* _Input data_:
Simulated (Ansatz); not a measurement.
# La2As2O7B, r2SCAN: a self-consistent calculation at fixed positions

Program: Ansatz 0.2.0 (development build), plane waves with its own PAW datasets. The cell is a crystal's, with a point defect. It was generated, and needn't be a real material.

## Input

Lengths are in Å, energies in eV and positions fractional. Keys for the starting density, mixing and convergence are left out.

* _Work request_:
Write the entries out again in full, exactly as they appear above.

* _Solution_:
Simulated (Ansatz); not a measurement.
# La2As2O7B, r2SCAN: a self-consistent calculation at fixed positions

Program: Ansatz 0.2.0 (development build), plane waves with its own PAW datasets. The cell is a crystal's, with a point defect. It was generated, and needn't be a real material.

## Input

Lengths are in Å, energies in eV and positions fractional. Keys for the starting density, mixing and convergence are left out.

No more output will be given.